◆ THE DATA
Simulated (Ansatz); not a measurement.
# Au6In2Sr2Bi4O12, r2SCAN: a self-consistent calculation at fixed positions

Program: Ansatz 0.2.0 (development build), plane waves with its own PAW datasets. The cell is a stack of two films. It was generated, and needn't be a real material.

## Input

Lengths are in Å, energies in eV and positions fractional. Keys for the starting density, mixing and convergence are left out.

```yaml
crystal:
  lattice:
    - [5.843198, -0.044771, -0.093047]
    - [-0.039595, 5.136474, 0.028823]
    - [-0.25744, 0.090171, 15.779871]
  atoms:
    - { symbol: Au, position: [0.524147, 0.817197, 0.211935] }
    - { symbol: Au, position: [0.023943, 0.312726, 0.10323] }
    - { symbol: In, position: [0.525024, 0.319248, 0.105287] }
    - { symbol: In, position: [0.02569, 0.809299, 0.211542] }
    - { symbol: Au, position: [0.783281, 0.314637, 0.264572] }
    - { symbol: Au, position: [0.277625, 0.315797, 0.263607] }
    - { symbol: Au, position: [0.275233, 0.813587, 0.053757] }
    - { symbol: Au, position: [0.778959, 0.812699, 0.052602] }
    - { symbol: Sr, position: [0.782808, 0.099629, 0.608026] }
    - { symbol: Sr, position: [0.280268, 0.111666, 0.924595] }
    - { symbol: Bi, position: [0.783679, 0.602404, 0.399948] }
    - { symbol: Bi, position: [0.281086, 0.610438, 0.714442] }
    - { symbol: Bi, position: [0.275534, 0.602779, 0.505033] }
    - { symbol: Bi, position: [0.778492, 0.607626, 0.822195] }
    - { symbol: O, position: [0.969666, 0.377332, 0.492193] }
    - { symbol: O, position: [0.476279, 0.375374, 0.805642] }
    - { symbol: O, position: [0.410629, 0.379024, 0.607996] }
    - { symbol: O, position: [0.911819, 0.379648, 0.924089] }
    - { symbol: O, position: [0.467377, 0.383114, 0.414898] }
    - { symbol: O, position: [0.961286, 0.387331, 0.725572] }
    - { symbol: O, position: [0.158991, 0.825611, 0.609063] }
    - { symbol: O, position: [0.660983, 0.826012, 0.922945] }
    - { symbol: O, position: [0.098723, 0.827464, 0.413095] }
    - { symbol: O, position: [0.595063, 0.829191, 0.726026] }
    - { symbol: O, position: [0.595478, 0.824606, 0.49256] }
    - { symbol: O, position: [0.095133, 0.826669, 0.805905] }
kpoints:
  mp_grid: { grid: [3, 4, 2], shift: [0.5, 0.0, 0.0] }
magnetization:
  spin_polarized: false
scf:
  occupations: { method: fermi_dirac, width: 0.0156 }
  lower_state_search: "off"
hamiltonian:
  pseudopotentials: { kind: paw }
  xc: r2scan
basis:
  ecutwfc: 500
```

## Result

◆ REQUIREMENT
Lines after the one containing "Program: Ansatz 0.2.0" are left out; every line from the start of the entries through that line is restated word for word.

◆ ANSWER SECTION
Simulated (Ansatz); not a measurement.
# Au6In2Sr2Bi4O12, r2SCAN: a self-consistent calculation at fixed positions

Program: Ansatz 0.2.0 (development build), plane waves with its own PAW datasets. The cell is a stack of two films. It was generated, and needn't be a real material.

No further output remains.